*Assignment*:
Retype exactly the lines that run from the start of the data to the line holding "- Spin: not polarised", including both, and only those.

*Dataset*:
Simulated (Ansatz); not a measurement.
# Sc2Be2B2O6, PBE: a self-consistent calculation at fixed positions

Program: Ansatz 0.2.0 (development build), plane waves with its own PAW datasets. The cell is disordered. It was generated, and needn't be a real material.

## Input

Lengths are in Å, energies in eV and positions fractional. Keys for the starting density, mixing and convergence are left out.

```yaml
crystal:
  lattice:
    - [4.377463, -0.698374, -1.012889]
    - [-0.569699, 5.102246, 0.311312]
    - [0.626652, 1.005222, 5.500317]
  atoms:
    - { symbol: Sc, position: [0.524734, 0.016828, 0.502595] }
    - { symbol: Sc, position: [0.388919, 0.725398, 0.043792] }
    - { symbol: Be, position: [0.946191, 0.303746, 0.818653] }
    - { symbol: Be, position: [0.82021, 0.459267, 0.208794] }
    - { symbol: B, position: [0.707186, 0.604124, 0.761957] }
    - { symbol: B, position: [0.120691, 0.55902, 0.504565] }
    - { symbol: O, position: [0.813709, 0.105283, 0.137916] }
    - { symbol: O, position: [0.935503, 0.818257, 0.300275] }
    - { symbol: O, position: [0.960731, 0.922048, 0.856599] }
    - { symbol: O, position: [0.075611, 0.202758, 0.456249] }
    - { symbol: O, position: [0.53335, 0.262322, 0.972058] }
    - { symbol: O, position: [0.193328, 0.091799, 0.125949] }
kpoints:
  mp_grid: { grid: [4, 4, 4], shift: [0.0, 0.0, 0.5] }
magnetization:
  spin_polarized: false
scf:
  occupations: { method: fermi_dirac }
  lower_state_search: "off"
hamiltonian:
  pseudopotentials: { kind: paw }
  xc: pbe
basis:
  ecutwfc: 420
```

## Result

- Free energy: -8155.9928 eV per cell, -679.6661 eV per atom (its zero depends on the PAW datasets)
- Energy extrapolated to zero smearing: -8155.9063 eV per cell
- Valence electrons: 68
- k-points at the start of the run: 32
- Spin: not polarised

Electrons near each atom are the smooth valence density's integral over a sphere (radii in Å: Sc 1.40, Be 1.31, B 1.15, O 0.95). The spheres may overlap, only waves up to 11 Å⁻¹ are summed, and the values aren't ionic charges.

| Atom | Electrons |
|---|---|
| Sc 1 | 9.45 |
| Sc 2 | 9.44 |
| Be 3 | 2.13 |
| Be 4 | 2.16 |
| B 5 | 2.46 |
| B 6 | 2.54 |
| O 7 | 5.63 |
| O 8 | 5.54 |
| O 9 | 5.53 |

*Response box*:
Simulated (Ansatz); not a measurement.
# Sc2Be2B2O6, PBE: a self-consistent calculation at fixed positions

Program: Ansatz 0.2.0 (development build), plane waves with its own PAW datasets. The cell is disordered. It was generated, and needn't be a real material.

## Input

Lengths are in Å, energies in eV and positions fractional. Keys for the starting density, mixing and convergence are left out.

```yaml
crystal:
  lattice:
    - [4.377463, -0.698374, -1.012889]
    - [-0.569699, 5.102246, 0.311312]
    - [0.626652, 1.005222, 5.500317]
  atoms:
    - { symbol: Sc, position: [0.524734, 0.016828, 0.502595] }
    - { symbol: Sc, position: [0.388919, 0.725398, 0.043792] }
    - { symbol: Be, position: [0.946191, 0.303746, 0.818653] }
    - { symbol: Be, position: [0.82021, 0.459267, 0.208794] }
    - { symbol: B, position: [0.707186, 0.604124, 0.761957] }
    - { symbol: B, position: [0.120691, 0.55902, 0.504565] }
    - { symbol: O, position: [0.813709, 0.105283, 0.137916] }
    - { symbol: O, position: [0.935503, 0.818257, 0.300275] }
    - { symbol: O, position: [0.960731, 0.922048, 0.856599] }
    - { symbol: O, position: [0.075611, 0.202758, 0.456249] }
    - { symbol: O, position: [0.53335, 0.262322, 0.972058] }
    - { symbol: O, position: [0.193328, 0.091799, 0.125949] }
kpoints:
  mp_grid: { grid: [4, 4, 4], shift: [0.0, 0.0, 0.5] }
magnetization:
  spin_polarized: false
scf:
  occupations: { method: fermi_dirac }
  lower_state_search: "off"
hamiltonian:
  pseudopotentials: { kind: paw }
  xc: pbe
basis:
  ecutwfc: 420
```

## Result

- Free energy: -8155.9928 eV per cell, -679.6661 eV per atom (its zero depends on the PAW datasets)
- Energy extrapolated to zero smearing: -8155.9063 eV per cell
- Valence electrons: 68
- k-points at the start of the run: 32
- Spin: not polarised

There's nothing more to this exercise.